ASSIGNED TASK: Give the data again exactly, from its opening line through the line in which "The input geometry" appears.

RECORDED DATA:
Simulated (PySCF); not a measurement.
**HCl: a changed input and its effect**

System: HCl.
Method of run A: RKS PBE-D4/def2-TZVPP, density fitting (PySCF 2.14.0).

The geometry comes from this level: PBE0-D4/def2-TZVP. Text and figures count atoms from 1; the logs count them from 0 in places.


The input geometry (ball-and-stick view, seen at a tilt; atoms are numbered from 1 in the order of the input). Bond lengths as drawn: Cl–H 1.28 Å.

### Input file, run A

RESPONSE:
Simulated (PySCF); not a measurement.
**HCl: a changed input and its effect**

System: HCl.
Method of run A: RKS PBE-D4/def2-TZVPP, density fitting (PySCF 2.14.0).

The geometry comes from this level: PBE0-D4/def2-TZVP. Text and figures count atoms from 1; the logs count them from 0 in places.


The input geometry (ball-and-stick view, seen at a tilt; atoms are numbered from 1 in the order of the input). Bond lengths as drawn: Cl–H 1.28 Å.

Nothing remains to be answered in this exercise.